§ **Assignment**:
With both ends included, transcribe exactly the records below from their first line to the line that contains "Orbital C: π, occupied, −6.02".

§ **Entries supplied**:
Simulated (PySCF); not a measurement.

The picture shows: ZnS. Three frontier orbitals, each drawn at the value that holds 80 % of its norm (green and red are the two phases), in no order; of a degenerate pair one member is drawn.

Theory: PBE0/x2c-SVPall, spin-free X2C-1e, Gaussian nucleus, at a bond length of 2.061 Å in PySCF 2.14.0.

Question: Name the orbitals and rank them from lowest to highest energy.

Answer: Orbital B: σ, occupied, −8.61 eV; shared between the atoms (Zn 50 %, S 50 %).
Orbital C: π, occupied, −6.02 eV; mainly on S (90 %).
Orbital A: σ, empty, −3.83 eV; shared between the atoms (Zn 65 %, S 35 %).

§ **Task solution**:
Simulated (PySCF); not a measurement.

The picture shows: ZnS. Three frontier orbitals, each drawn at the value that holds 80 % of its norm (green and red are the two phases), in no order; of a degenerate pair one member is drawn.

Theory: PBE0/x2c-SVPall, spin-free X2C-1e, Gaussian nucleus, at a bond length of 2.061 Å in PySCF 2.14.0.

Question: Name the orbitals and rank them from lowest to highest energy.

Answer: Orbital B: σ, occupied, −8.61 eV; shared between the atoms (Zn 50 %, S 50 %).
Orbital C: π, occupied, −6.02 eV; mainly on S (90 %).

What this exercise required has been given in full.